---*---
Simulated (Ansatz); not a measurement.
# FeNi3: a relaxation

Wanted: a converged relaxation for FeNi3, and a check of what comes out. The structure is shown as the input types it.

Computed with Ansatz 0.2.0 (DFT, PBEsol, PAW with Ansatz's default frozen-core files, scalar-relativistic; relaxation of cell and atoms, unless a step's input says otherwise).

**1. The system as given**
---*---

_EXERCISE_. All of the records shown above should be reproduced exactly.

_TASK ANSWER_.
Simulated (Ansatz); not a measurement.
# FeNi3: a relaxation

Wanted: a converged relaxation for FeNi3, and a check of what comes out. The structure is shown as the input types it.

Computed with Ansatz 0.2.0 (DFT, PBEsol, PAW with Ansatz's default frozen-core files, scalar-relativistic; relaxation of cell and atoms, unless a step's input says otherwise).

**1. The system as given**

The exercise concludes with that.